※

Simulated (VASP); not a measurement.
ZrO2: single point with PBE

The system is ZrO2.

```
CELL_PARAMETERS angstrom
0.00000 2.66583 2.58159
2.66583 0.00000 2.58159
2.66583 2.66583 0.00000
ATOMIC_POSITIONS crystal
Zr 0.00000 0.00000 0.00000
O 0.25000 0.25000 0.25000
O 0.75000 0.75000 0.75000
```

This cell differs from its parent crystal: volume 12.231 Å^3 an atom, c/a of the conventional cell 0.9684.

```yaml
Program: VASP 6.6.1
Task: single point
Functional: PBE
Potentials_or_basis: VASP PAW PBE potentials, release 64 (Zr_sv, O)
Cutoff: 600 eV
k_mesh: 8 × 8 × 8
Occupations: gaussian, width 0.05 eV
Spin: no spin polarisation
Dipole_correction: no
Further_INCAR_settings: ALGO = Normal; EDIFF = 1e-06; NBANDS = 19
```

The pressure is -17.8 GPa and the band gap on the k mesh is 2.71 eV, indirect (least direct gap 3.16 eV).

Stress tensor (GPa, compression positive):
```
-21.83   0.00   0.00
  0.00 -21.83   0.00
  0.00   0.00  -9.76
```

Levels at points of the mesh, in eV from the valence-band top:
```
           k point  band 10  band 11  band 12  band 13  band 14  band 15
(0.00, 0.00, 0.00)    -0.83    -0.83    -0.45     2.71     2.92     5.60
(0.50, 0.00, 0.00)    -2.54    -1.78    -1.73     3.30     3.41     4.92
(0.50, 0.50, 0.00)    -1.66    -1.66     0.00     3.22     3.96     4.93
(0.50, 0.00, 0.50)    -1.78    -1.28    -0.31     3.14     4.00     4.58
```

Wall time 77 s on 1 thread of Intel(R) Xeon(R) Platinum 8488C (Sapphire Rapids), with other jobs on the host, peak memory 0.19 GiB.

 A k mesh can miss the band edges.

※

Task item
In the data above, find the line that contains "The pressure is" and the line that contains "Wall time 77". Repeat exactly those lines and every line between them, and only those.

Exercise response
The pressure is -17.8 GPa and the band gap on the k mesh is 2.71 eV, indirect (least direct gap 3.16 eV).

Stress tensor (GPa, compression positive):
```
-21.83   0.00   0.00
  0.00 -21.83   0.00
  0.00   0.00  -9.76
```

Levels at points of the mesh, in eV from the valence-band top:
```
           k point  band 10  band 11  band 12  band 13  band 14  band 15
(0.00, 0.00, 0.00)    -0.83    -0.83    -0.45     2.71     2.92     5.60
(0.50, 0.00, 0.00)    -2.54    -1.78    -1.73     3.30     3.41     4.92
(0.50, 0.50, 0.00)    -1.66    -1.66     0.00     3.22     3.96     4.93
(0.50, 0.00, 0.50)    -1.78    -1.28    -0.31     3.14     4.00     4.58
```

Wall time 77 s on 1 thread of Intel(R) Xeon(R) Platinum 8488C (Sapphire Rapids), with other jobs on the host, peak memory 0.19 GiB.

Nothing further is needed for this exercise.